ACTION ITEM: Go through the entries and set each one down exactly.

DATA TO EXAMINE:
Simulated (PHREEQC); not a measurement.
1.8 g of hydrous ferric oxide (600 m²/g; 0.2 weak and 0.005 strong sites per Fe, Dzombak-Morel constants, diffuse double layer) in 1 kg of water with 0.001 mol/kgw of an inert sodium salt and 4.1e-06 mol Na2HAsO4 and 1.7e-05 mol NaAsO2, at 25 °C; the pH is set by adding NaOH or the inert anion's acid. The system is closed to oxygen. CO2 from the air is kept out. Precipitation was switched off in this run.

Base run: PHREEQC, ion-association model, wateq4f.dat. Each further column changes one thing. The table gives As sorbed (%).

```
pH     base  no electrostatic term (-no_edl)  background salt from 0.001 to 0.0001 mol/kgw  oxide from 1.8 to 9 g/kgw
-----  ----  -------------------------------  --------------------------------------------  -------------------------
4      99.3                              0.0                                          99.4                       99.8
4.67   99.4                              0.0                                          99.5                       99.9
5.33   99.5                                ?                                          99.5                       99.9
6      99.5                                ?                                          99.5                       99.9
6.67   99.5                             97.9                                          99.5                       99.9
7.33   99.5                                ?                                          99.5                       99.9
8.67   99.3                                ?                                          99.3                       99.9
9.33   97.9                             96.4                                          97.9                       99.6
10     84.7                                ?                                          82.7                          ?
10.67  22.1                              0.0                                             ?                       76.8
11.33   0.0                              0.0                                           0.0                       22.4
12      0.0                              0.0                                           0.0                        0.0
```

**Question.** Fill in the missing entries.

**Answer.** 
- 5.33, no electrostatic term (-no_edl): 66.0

EXERCISE RESULT:
Simulated (PHREEQC); not a measurement.
1.8 g of hydrous ferric oxide (600 m²/g; 0.2 weak and 0.005 strong sites per Fe, Dzombak-Morel constants, diffuse double layer) in 1 kg of water with 0.001 mol/kgw of an inert sodium salt and 4.1e-06 mol Na2HAsO4 and 1.7e-05 mol NaAsO2, at 25 °C; the pH is set by adding NaOH or the inert anion's acid. The system is closed to oxygen. CO2 from the air is kept out. Precipitation was switched off in this run.

Base run: PHREEQC, ion-association model, wateq4f.dat. Each further column changes one thing. The table gives As sorbed (%).

```
pH     base  no electrostatic term (-no_edl)  background salt from 0.001 to 0.0001 mol/kgw  oxide from 1.8 to 9 g/kgw
-----  ----  -------------------------------  --------------------------------------------  -------------------------
4      99.3                              0.0                                          99.4                       99.8
4.67   99.4                              0.0                                          99.5                       99.9
5.33   99.5                                ?                                          99.5                       99.9
6      99.5                                ?                                          99.5                       99.9
6.67   99.5                             97.9                                          99.5                       99.9
7.33   99.5                                ?                                          99.5                       99.9
8.67   99.3                                ?                                          99.3                       99.9
9.33   97.9                             96.4                                          97.9                       99.6
10     84.7                                ?                                          82.7                          ?
10.67  22.1                              0.0                                             ?                       76.8
11.33   0.0                              0.0                                           0.0                       22.4
12      0.0                              0.0                                           0.0                        0.0
```

**Question.** Fill in the missing entries.

**Answer.** 
- 5.33, no electrostatic term (-no_edl): 66.0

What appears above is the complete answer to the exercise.